# Work order:
Transcribe exactly the span of lines that begins the records and ends with the line holding "Plane-wave DFT in", both boundary lines included.

# Given records:
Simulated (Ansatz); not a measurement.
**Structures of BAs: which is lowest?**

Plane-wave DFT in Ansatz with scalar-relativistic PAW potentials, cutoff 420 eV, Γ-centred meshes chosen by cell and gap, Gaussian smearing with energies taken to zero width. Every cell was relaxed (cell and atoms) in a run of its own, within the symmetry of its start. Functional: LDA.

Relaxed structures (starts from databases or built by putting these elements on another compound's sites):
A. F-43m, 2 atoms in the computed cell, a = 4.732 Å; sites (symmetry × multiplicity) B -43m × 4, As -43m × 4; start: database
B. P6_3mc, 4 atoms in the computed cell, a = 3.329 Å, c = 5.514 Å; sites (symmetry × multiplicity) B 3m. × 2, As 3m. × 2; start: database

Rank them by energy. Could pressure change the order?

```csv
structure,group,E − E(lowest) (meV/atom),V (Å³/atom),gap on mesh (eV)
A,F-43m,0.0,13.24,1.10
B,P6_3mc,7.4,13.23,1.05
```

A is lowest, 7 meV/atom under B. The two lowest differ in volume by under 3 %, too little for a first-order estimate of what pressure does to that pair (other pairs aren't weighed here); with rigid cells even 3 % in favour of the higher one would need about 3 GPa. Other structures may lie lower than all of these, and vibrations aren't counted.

# Your response:
Simulated (Ansatz); not a measurement.
**Structures of BAs: which is lowest?**

Plane-wave DFT in Ansatz with scalar-relativistic PAW potentials, cutoff 420 eV, Γ-centred meshes chosen by cell and gap, Gaussian smearing with energies taken to zero width. Every cell was relaxed (cell and atoms) in a run of its own, within the symmetry of its start. Functional: LDA.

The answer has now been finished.